(Data provided begins)

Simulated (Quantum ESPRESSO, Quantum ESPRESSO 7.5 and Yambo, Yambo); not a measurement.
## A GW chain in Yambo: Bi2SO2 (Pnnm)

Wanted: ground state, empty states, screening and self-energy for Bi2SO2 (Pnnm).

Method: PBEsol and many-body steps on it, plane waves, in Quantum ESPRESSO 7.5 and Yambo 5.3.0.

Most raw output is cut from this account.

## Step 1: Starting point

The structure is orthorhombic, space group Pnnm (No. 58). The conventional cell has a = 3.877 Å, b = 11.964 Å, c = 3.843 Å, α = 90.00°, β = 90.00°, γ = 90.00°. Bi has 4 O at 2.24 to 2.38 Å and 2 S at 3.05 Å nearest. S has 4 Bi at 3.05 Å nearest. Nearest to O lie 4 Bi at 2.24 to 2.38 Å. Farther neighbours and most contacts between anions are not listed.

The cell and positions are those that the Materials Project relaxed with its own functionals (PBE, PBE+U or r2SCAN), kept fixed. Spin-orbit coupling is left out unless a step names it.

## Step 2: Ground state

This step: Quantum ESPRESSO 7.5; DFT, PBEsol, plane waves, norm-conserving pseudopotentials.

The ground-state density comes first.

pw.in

(Data provided ends)

- [Work order]: Copy out the entries exactly. Begin at the first line and end with the line that has "The ground-state density comes first.".

- [Answer space]:
Simulated (Quantum ESPRESSO, Quantum ESPRESSO 7.5 and Yambo, Yambo); not a measurement.
## A GW chain in Yambo: Bi2SO2 (Pnnm)

Wanted: ground state, empty states, screening and self-energy for Bi2SO2 (Pnnm).

Method: PBEsol and many-body steps on it, plane waves, in Quantum ESPRESSO 7.5 and Yambo 5.3.0.

Most raw output is cut from this account.

## Step 1: Starting point

The structure is orthorhombic, space group Pnnm (No. 58). The conventional cell has a = 3.877 Å, b = 11.964 Å, c = 3.843 Å, α = 90.00°, β = 90.00°, γ = 90.00°. Bi has 4 O at 2.24 to 2.38 Å and 2 S at 3.05 Å nearest. S has 4 Bi at 3.05 Å nearest. Nearest to O lie 4 Bi at 2.24 to 2.38 Å. Farther neighbours and most contacts between anions are not listed.

The cell and positions are those that the Materials Project relaxed with its own functionals (PBE, PBE+U or r2SCAN), kept fixed. Spin-orbit coupling is left out unless a step names it.

## Step 2: Ground state

This step: Quantum ESPRESSO 7.5; DFT, PBEsol, plane waves, norm-conserving pseudopotentials.

The ground-state density comes first.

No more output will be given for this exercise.